▶ [Action item]
Print, exactly as they appear in the listing below, the lines from the line with "Main program and" to the line with "Before anything dear", with both end lines kept.

▶ [Listed entries]
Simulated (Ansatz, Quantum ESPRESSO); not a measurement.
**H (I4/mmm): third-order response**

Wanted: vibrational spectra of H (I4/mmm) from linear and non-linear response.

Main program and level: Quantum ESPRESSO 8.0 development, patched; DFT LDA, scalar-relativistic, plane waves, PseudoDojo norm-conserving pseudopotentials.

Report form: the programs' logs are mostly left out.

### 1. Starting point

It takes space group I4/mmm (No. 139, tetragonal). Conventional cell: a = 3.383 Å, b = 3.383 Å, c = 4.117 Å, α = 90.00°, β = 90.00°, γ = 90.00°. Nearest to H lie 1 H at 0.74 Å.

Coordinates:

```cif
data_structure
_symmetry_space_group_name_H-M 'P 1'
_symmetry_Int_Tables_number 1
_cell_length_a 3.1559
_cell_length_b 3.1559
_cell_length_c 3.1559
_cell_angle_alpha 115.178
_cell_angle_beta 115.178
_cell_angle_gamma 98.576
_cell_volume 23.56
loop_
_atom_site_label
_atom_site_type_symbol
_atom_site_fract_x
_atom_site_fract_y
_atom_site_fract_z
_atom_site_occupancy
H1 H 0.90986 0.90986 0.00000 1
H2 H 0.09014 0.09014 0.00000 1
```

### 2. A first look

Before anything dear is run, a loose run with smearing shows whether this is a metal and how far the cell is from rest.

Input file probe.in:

▶ [Task answer]
Main program and level: Quantum ESPRESSO 8.0 development, patched; DFT LDA, scalar-relativistic, plane waves, PseudoDojo norm-conserving pseudopotentials.

Report form: the programs' logs are mostly left out.

### 1. Starting point

It takes space group I4/mmm (No. 139, tetragonal). Conventional cell: a = 3.383 Å, b = 3.383 Å, c = 4.117 Å, α = 90.00°, β = 90.00°, γ = 90.00°. Nearest to H lie 1 H at 0.74 Å.

Coordinates:

```cif
data_structure
_symmetry_space_group_name_H-M 'P 1'
_symmetry_Int_Tables_number 1
_cell_length_a 3.1559
_cell_length_b 3.1559
_cell_length_c 3.1559
_cell_angle_alpha 115.178
_cell_angle_beta 115.178
_cell_angle_gamma 98.576
_cell_volume 23.56
loop_
_atom_site_label
_atom_site_type_symbol
_atom_site_fract_x
_atom_site_fract_y
_atom_site_fract_z
_atom_site_occupancy
H1 H 0.90986 0.90986 0.00000 1
H2 H 0.09014 0.09014 0.00000 1
```

### 2. A first look

Before anything dear is run, a loose run with smearing shows whether this is a metal and how far the cell is from rest.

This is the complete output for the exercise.